* _PROVIDED DATA_:
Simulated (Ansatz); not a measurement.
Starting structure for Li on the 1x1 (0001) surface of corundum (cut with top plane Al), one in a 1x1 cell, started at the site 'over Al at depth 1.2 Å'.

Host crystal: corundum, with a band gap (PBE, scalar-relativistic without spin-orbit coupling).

* _WORK ORDER_: Set down the whole listing once more, exactly as it appears.

* _RESPONSE BOX_:
Simulated (Ansatz); not a measurement.
Starting structure for Li on the 1x1 (0001) surface of corundum (cut with top plane Al), one in a 1x1 cell, started at the site 'over Al at depth 1.2 Å'.

Host crystal: corundum, with a band gap (PBE, scalar-relativistic without spin-orbit coupling).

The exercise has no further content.